- **Information**
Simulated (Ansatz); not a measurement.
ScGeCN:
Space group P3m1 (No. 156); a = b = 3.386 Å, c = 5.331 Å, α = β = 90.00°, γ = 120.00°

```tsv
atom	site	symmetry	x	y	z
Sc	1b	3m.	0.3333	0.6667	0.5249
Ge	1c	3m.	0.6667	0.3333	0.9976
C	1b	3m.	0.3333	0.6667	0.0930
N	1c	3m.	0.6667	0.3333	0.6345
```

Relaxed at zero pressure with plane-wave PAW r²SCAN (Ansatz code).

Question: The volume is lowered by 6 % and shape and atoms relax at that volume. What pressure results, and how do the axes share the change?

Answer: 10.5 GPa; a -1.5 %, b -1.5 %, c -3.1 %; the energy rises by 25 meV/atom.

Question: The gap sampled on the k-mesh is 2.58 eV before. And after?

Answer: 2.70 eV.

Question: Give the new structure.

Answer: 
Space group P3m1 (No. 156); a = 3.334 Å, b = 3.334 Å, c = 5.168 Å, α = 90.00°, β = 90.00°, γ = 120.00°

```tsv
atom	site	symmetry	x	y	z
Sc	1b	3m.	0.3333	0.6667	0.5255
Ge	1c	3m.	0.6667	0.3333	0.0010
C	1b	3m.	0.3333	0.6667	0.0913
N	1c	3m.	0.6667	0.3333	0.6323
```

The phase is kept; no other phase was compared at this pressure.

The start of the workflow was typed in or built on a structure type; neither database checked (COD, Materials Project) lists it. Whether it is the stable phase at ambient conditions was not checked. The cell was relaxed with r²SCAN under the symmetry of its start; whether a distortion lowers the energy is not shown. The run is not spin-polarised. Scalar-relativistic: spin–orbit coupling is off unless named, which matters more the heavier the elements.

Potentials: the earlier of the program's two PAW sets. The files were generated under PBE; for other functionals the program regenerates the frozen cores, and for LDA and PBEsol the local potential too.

- **Required action**
Please return the lines above exactly, from the first one down to the line with "The phase is", and stop after that line.

- **Worked solution**
Simulated (Ansatz); not a measurement.
ScGeCN:
Space group P3m1 (No. 156); a = b = 3.386 Å, c = 5.331 Å, α = β = 90.00°, γ = 120.00°

```tsv
atom	site	symmetry	x	y	z
Sc	1b	3m.	0.3333	0.6667	0.5249
Ge	1c	3m.	0.6667	0.3333	0.9976
C	1b	3m.	0.3333	0.6667	0.0930
N	1c	3m.	0.6667	0.3333	0.6345
```

Relaxed at zero pressure with plane-wave PAW r²SCAN (Ansatz code).

Question: The volume is lowered by 6 % and shape and atoms relax at that volume. What pressure results, and how do the axes share the change?

Answer: 10.5 GPa; a -1.5 %, b -1.5 %, c -3.1 %; the energy rises by 25 meV/atom.

Question: The gap sampled on the k-mesh is 2.58 eV before. And after?

Answer: 2.70 eV.

Question: Give the new structure.

Answer: 
Space group P3m1 (No. 156); a = 3.334 Å, b = 3.334 Å, c = 5.168 Å, α = 90.00°, β = 90.00°, γ = 120.00°

```tsv
atom	site	symmetry	x	y	z
Sc	1b	3m.	0.3333	0.6667	0.5255
Ge	1c	3m.	0.6667	0.3333	0.0010
C	1b	3m.	0.3333	0.6667	0.0913
N	1c	3m.	0.6667	0.3333	0.6323
```

The phase is kept; no other phase was compared at this pressure.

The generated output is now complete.